MATERIAL SUPPLIED Start Marker

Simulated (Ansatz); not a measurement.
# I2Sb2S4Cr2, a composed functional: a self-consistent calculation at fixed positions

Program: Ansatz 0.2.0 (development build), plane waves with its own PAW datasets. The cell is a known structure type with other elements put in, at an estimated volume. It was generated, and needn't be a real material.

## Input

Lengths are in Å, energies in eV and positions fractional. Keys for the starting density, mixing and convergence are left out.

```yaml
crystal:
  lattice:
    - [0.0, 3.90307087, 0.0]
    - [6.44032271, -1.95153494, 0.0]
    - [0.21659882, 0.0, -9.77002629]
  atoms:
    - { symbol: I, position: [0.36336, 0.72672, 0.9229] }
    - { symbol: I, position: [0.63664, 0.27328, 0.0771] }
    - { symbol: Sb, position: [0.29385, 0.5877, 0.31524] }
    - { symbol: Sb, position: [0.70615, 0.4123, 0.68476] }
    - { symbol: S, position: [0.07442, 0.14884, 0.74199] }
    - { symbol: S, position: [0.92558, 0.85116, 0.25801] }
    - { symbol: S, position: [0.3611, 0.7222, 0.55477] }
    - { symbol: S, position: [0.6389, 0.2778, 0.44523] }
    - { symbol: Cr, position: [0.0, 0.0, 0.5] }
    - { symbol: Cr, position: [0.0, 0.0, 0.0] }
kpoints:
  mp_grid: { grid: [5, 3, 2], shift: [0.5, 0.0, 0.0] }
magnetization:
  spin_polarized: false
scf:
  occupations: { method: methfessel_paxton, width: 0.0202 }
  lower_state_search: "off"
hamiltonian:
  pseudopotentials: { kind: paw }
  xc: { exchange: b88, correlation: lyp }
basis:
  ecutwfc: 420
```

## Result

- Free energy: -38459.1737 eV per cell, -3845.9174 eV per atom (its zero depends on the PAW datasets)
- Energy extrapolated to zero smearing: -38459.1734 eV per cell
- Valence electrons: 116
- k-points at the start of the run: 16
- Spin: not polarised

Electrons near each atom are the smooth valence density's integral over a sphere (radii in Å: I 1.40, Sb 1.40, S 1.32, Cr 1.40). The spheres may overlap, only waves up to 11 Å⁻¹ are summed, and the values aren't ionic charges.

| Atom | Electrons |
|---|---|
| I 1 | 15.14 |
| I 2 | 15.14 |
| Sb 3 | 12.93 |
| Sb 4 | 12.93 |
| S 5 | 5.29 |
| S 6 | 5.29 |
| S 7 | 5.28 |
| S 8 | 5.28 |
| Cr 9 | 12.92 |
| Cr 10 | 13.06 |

MATERIAL SUPPLIED End Marker

#### WORK REQUEST:
Lines from the start of the material above through the line containing "9 | 12.92 |" are to be duplicated exactly, and only those.

#### TASK RESULT:
Simulated (Ansatz); not a measurement.
# I2Sb2S4Cr2, a composed functional: a self-consistent calculation at fixed positions

Program: Ansatz 0.2.0 (development build), plane waves with its own PAW datasets. The cell is a known structure type with other elements put in, at an estimated volume. It was generated, and needn't be a real material.

## Input

Lengths are in Å, energies in eV and positions fractional. Keys for the starting density, mixing and convergence are left out.

```yaml
crystal:
  lattice:
    - [0.0, 3.90307087, 0.0]
    - [6.44032271, -1.95153494, 0.0]
    - [0.21659882, 0.0, -9.77002629]
  atoms:
    - { symbol: I, position: [0.36336, 0.72672, 0.9229] }
    - { symbol: I, position: [0.63664, 0.27328, 0.0771] }
    - { symbol: Sb, position: [0.29385, 0.5877, 0.31524] }
    - { symbol: Sb, position: [0.70615, 0.4123, 0.68476] }
    - { symbol: S, position: [0.07442, 0.14884, 0.74199] }
    - { symbol: S, position: [0.92558, 0.85116, 0.25801] }
    - { symbol: S, position: [0.3611, 0.7222, 0.55477] }
    - { symbol: S, position: [0.6389, 0.2778, 0.44523] }
    - { symbol: Cr, position: [0.0, 0.0, 0.5] }
    - { symbol: Cr, position: [0.0, 0.0, 0.0] }
kpoints:
  mp_grid: { grid: [5, 3, 2], shift: [0.5, 0.0, 0.0] }
magnetization:
  spin_polarized: false
scf:
  occupations: { method: methfessel_paxton, width: 0.0202 }
  lower_state_search: "off"
hamiltonian:
  pseudopotentials: { kind: paw }
  xc: { exchange: b88, correlation: lyp }
basis:
  ecutwfc: 420
```

## Result

- Free energy: -38459.1737 eV per cell, -3845.9174 eV per atom (its zero depends on the PAW datasets)
- Energy extrapolated to zero smearing: -38459.1734 eV per cell
- Valence electrons: 116
- k-points at the start of the run: 16
- Spin: not polarised

Electrons near each atom are the smooth valence density's integral over a sphere (radii in Å: I 1.40, Sb 1.40, S 1.32, Cr 1.40). The spheres may overlap, only waves up to 11 Å⁻¹ are summed, and the values aren't ionic charges.

| Atom | Electrons |
|---|---|
| I 1 | 15.14 |
| I 2 | 15.14 |
| Sb 3 | 12.93 |
| Sb 4 | 12.93 |
| S 5 | 5.29 |
| S 6 | 5.29 |
| S 7 | 5.28 |
| S 8 | 5.28 |
| Cr 9 | 12.92 |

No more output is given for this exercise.